**ACTION ITEM**
When you reach the line containing "Program: Ansatz 0.2.0", stop after it; until then, copy each line of the listing exactly, starting with the first.

**RECORD EXTRACTS**
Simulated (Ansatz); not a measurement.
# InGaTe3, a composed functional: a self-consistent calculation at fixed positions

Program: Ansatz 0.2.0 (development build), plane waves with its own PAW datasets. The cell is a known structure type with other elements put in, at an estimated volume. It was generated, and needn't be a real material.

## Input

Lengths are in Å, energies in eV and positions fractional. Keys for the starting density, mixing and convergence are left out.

**PROBLEM SOLUTION**
Simulated (Ansatz); not a measurement.
# InGaTe3, a composed functional: a self-consistent calculation at fixed positions

Program: Ansatz 0.2.0 (development build), plane waves with its own PAW datasets. The cell is a known structure type with other elements put in, at an estimated volume. It was generated, and needn't be a real material.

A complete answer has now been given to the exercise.